**Required action**
Starting at the first line of the data below, repeat each line word for word up to and including the line with "The input less".

+===+

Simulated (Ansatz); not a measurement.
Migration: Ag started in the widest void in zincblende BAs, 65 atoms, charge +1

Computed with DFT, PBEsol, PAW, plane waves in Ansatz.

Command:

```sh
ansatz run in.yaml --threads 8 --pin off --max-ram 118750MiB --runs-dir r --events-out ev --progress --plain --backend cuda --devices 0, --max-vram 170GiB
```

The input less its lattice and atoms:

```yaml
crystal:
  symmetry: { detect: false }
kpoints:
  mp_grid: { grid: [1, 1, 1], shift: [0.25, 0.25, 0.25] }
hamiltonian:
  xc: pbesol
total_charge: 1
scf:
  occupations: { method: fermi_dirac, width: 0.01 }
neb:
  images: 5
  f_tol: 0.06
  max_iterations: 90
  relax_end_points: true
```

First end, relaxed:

+===+

**Problem solution**
Simulated (Ansatz); not a measurement.
Migration: Ag started in the widest void in zincblende BAs, 65 atoms, charge +1

Computed with DFT, PBEsol, PAW, plane waves in Ansatz.

Command:

```sh
ansatz run in.yaml --threads 8 --pin off --max-ram 118750MiB --runs-dir r --events-out ev --progress --plain --backend cuda --devices 0, --max-vram 170GiB
```

The input less its lattice and atoms:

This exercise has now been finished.